ASSIGNED TASK:
Reproduce only the stretch of entries below that begins at the first line and ends at the line holding "(withheld) | 0.218 |".

┄┄┄┄┄┄┄┄┄┄
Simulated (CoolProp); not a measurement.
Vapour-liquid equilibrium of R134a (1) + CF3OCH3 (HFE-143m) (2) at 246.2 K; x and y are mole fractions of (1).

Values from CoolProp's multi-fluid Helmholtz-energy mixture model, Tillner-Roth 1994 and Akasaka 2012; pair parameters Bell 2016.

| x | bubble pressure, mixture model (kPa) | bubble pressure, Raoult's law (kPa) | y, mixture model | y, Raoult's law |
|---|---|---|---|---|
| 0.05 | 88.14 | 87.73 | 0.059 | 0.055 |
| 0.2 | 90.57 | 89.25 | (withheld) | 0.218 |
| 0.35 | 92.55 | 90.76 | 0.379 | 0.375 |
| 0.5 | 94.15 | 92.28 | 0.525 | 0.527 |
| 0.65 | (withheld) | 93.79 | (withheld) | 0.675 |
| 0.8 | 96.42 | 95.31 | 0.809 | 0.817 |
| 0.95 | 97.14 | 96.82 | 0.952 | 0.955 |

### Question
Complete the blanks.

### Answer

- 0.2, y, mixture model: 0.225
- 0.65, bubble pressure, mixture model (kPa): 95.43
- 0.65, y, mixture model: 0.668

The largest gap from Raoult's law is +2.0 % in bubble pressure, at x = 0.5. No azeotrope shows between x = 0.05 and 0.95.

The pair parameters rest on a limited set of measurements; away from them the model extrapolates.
┄┄┄┄┄┄┄┄┄┄

TASK SOLUTION:
Simulated (CoolProp); not a measurement.
Vapour-liquid equilibrium of R134a (1) + CF3OCH3 (HFE-143m) (2) at 246.2 K; x and y are mole fractions of (1).

Values from CoolProp's multi-fluid Helmholtz-energy mixture model, Tillner-Roth 1994 and Akasaka 2012; pair parameters Bell 2016.

| x | bubble pressure, mixture model (kPa) | bubble pressure, Raoult's law (kPa) | y, mixture model | y, Raoult's law |
|---|---|---|---|---|
| 0.05 | 88.14 | 87.73 | 0.059 | 0.055 |
| 0.2 | 90.57 | 89.25 | (withheld) | 0.218 |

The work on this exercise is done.